== Recorded information ==
'''
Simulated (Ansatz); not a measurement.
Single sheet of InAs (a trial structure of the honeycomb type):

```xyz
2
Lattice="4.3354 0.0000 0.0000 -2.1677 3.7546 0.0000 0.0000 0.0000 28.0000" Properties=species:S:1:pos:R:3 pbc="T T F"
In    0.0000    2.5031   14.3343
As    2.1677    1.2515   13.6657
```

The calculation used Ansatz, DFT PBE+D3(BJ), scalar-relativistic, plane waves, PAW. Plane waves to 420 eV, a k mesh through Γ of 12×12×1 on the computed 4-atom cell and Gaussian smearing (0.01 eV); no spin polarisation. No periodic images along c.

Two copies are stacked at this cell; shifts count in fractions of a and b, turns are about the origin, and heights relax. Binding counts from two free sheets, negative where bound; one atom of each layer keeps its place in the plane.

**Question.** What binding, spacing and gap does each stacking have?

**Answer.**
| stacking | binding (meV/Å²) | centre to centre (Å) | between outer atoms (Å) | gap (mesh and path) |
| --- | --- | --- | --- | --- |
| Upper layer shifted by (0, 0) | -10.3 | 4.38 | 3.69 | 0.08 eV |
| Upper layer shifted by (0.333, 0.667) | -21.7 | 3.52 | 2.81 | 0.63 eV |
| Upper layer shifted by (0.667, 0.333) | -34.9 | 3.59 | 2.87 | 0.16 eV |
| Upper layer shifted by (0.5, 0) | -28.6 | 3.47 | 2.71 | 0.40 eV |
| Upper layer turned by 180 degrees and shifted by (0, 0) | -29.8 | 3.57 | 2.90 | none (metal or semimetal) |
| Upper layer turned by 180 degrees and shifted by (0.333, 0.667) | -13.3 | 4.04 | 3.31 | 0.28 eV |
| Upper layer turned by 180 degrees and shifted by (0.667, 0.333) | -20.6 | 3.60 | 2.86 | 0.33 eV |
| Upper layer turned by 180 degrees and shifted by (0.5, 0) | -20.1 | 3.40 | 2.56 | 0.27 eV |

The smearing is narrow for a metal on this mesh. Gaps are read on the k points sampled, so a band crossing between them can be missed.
'''

== Work instruction ==
Starting at the line that has "Two copies are" and ending at the line that has "2.86 | 0.33 eV |", please write out the lines above exactly, leaving out all others.

== Result ==
Two copies are stacked at this cell; shifts count in fractions of a and b, turns are about the origin, and heights relax. Binding counts from two free sheets, negative where bound; one atom of each layer keeps its place in the plane.

**Question.** What binding, spacing and gap does each stacking have?

**Answer.**
| stacking | binding (meV/Å²) | centre to centre (Å) | between outer atoms (Å) | gap (mesh and path) |
| --- | --- | --- | --- | --- |
| Upper layer shifted by (0, 0) | -10.3 | 4.38 | 3.69 | 0.08 eV |
| Upper layer shifted by (0.333, 0.667) | -21.7 | 3.52 | 2.81 | 0.63 eV |
| Upper layer shifted by (0.667, 0.333) | -34.9 | 3.59 | 2.87 | 0.16 eV |
| Upper layer shifted by (0.5, 0) | -28.6 | 3.47 | 2.71 | 0.40 eV |
| Upper layer turned by 180 degrees and shifted by (0, 0) | -29.8 | 3.57 | 2.90 | none (metal or semimetal) |
| Upper layer turned by 180 degrees and shifted by (0.333, 0.667) | -13.3 | 4.04 | 3.31 | 0.28 eV |
| Upper layer turned by 180 degrees and shifted by (0.667, 0.333) | -20.6 | 3.60 | 2.86 | 0.33 eV |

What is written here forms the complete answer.